> **Exercise**
Retype the whole listing below, character for character.

> **Data to examine**
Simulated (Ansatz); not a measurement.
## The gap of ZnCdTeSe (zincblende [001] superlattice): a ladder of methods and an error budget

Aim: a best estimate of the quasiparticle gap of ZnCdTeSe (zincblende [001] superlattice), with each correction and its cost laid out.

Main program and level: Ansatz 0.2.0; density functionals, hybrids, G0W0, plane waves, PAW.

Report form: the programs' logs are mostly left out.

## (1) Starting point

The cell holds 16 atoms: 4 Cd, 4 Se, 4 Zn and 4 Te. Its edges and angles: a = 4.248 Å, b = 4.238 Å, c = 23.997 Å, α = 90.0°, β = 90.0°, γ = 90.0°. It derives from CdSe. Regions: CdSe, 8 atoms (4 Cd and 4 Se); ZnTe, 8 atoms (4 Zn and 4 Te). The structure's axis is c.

> **Answer box**
Simulated (Ansatz); not a measurement.
## The gap of ZnCdTeSe (zincblende [001] superlattice): a ladder of methods and an error budget

Aim: a best estimate of the quasiparticle gap of ZnCdTeSe (zincblende [001] superlattice), with each correction and its cost laid out.

Main program and level: Ansatz 0.2.0; density functionals, hybrids, G0W0, plane waves, PAW.

Report form: the programs' logs are mostly left out.

## (1) Starting point

The cell holds 16 atoms: 4 Cd, 4 Se, 4 Zn and 4 Te. Its edges and angles: a = 4.248 Å, b = 4.238 Å, c = 23.997 Å, α = 90.0°, β = 90.0°, γ = 90.0°. It derives from CdSe. Regions: CdSe, 8 atoms (4 Cd and 4 Se); ZnTe, 8 atoms (4 Zn and 4 Te). The structure's axis is c.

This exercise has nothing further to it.